START Listed entries

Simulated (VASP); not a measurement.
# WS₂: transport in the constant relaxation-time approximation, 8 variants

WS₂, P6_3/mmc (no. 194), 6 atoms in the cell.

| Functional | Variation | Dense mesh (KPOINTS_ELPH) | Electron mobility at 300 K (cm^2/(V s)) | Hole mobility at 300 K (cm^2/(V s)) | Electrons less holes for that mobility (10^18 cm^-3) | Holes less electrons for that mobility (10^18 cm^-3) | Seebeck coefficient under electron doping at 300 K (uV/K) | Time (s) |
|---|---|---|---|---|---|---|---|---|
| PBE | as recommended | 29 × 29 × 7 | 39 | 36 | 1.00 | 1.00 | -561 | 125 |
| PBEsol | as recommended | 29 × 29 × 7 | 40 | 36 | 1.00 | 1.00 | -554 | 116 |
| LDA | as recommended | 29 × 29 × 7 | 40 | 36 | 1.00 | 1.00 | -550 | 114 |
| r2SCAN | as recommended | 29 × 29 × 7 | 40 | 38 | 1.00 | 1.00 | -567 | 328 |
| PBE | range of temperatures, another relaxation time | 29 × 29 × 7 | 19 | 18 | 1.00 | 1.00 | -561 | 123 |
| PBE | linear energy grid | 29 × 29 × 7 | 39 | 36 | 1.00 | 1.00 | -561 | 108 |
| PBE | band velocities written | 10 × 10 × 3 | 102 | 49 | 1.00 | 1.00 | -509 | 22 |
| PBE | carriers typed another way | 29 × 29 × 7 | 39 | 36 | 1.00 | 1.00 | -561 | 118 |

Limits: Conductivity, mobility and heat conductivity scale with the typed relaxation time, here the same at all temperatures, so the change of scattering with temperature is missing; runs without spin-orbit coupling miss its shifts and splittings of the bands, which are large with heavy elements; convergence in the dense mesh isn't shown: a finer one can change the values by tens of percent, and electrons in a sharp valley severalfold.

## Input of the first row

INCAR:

END Listed entries

Assigned task – Starting with the first line of the data above, copy each line exactly until you reach the line with "-561 | 118 |"; include that line as well.

Your solution –
Simulated (VASP); not a measurement.
# WS₂: transport in the constant relaxation-time approximation, 8 variants

WS₂, P6_3/mmc (no. 194), 6 atoms in the cell.

| Functional | Variation | Dense mesh (KPOINTS_ELPH) | Electron mobility at 300 K (cm^2/(V s)) | Hole mobility at 300 K (cm^2/(V s)) | Electrons less holes for that mobility (10^18 cm^-3) | Holes less electrons for that mobility (10^18 cm^-3) | Seebeck coefficient under electron doping at 300 K (uV/K) | Time (s) |
|---|---|---|---|---|---|---|---|---|
| PBE | as recommended | 29 × 29 × 7 | 39 | 36 | 1.00 | 1.00 | -561 | 125 |
| PBEsol | as recommended | 29 × 29 × 7 | 40 | 36 | 1.00 | 1.00 | -554 | 116 |
| LDA | as recommended | 29 × 29 × 7 | 40 | 36 | 1.00 | 1.00 | -550 | 114 |
| r2SCAN | as recommended | 29 × 29 × 7 | 40 | 38 | 1.00 | 1.00 | -567 | 328 |
| PBE | range of temperatures, another relaxation time | 29 × 29 × 7 | 19 | 18 | 1.00 | 1.00 | -561 | 123 |
| PBE | linear energy grid | 29 × 29 × 7 | 39 | 36 | 1.00 | 1.00 | -561 | 108 |
| PBE | band velocities written | 10 × 10 × 3 | 102 | 49 | 1.00 | 1.00 | -509 | 22 |
| PBE | carriers typed another way | 29 × 29 × 7 | 39 | 36 | 1.00 | 1.00 | -561 | 118 |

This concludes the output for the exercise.